REQUIRED ACTION: Transcribe exactly each line of the entries, from the opening line to the line with "The sampling is now a 2×2×2 shifted mesh.", with both of those lines included.

-- DATA SECTION follows --
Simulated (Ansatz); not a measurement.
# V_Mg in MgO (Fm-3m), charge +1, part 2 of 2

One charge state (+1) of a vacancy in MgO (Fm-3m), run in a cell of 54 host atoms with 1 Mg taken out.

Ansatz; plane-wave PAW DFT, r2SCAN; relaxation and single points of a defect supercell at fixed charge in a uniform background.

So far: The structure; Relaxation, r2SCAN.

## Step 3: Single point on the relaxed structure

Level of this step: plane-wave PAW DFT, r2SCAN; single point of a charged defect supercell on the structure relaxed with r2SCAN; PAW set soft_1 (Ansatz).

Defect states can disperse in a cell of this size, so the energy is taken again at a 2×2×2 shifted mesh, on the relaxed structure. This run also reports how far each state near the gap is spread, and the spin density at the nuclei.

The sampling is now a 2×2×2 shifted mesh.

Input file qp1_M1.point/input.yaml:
-- DATA SECTION concluded --

RESPONSE:
Simulated (Ansatz); not a measurement.
# V_Mg in MgO (Fm-3m), charge +1, part 2 of 2

One charge state (+1) of a vacancy in MgO (Fm-3m), run in a cell of 54 host atoms with 1 Mg taken out.

Ansatz; plane-wave PAW DFT, r2SCAN; relaxation and single points of a defect supercell at fixed charge in a uniform background.

So far: The structure; Relaxation, r2SCAN.

## Step 3: Single point on the relaxed structure

Level of this step: plane-wave PAW DFT, r2SCAN; single point of a charged defect supercell on the structure relaxed with r2SCAN; PAW set soft_1 (Ansatz).

Defect states can disperse in a cell of this size, so the energy is taken again at a 2×2×2 shifted mesh, on the relaxed structure. This run also reports how far each state near the gap is spread, and the spin density at the nuclei.

The sampling is now a 2×2×2 shifted mesh.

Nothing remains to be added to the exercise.